- _WORK INSTRUCTION_
Among the lines of data below, reproduce only those from the one with "11 | 8.42 |" through the one with "12 | 8.48 |", exactly as they stand, both ends included.

- _ENTRIES SUPPLIED_
------------------------------------------------------------

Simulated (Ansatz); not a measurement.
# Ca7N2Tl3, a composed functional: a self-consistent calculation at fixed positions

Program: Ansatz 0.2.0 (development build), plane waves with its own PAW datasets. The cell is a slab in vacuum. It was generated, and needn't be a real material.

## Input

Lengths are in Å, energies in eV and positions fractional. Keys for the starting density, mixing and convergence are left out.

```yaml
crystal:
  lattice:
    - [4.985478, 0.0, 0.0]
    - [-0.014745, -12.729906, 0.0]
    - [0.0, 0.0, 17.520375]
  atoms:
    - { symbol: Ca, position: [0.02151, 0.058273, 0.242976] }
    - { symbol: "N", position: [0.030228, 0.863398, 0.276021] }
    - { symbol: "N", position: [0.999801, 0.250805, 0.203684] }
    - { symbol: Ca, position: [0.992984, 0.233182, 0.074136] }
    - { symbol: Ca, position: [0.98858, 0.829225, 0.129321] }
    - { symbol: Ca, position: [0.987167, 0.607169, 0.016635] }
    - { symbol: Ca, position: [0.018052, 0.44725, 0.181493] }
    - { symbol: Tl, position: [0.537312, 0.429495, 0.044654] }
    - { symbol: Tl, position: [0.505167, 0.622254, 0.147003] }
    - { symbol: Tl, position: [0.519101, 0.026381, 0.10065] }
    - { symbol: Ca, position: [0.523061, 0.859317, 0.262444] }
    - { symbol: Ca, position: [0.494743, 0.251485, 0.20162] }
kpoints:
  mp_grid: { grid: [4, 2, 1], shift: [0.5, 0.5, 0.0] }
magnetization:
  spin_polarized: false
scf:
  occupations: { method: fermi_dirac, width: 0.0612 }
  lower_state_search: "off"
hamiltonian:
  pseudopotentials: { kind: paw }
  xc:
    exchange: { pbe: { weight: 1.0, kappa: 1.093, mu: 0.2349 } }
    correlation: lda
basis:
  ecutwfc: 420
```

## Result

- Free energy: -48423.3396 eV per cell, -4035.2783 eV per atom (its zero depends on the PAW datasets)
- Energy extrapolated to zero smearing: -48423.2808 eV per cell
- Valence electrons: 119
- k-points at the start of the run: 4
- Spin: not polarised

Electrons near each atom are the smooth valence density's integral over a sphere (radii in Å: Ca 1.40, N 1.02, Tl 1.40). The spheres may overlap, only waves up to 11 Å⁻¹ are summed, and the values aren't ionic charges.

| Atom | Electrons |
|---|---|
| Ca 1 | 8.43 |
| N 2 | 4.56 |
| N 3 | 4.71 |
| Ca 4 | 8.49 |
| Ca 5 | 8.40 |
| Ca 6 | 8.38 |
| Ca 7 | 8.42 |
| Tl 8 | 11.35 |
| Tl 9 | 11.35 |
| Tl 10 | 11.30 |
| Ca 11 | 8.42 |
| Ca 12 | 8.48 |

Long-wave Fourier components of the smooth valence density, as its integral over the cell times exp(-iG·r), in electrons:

------------------------------------------------------------

- _TASK RESULT_
| Ca 11 | 8.42 |
| Ca 12 | 8.48 |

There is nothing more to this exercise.